WORK TASK:
Only these lines are needed: the first line of the entries below through the line with "Task: How do", each returned exactly.

___ DATA RECORDS

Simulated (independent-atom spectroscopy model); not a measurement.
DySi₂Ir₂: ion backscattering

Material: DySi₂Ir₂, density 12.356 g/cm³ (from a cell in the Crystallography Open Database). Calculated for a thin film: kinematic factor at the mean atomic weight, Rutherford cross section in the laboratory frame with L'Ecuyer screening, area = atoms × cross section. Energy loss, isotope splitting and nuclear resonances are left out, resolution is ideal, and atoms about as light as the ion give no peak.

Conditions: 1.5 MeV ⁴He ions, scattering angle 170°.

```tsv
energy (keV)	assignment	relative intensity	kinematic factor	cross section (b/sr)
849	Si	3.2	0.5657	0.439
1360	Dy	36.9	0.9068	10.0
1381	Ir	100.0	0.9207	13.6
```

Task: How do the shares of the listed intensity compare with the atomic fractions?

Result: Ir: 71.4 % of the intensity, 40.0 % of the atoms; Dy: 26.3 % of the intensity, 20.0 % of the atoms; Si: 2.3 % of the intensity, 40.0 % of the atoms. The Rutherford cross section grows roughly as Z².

______

WORKED SOLUTION:
Simulated (independent-atom spectroscopy model); not a measurement.
DySi₂Ir₂: ion backscattering

Material: DySi₂Ir₂, density 12.356 g/cm³ (from a cell in the Crystallography Open Database). Calculated for a thin film: kinematic factor at the mean atomic weight, Rutherford cross section in the laboratory frame with L'Ecuyer screening, area = atoms × cross section. Energy loss, isotope splitting and nuclear resonances are left out, resolution is ideal, and atoms about as light as the ion give no peak.

Conditions: 1.5 MeV ⁴He ions, scattering angle 170°.

```tsv
energy (keV)	assignment	relative intensity	kinematic factor	cross section (b/sr)
849	Si	3.2	0.5657	0.439
1360	Dy	36.9	0.9068	10.0
1381	Ir	100.0	0.9207	13.6
```

Task: How do the shares of the listed intensity compare with the atomic fractions?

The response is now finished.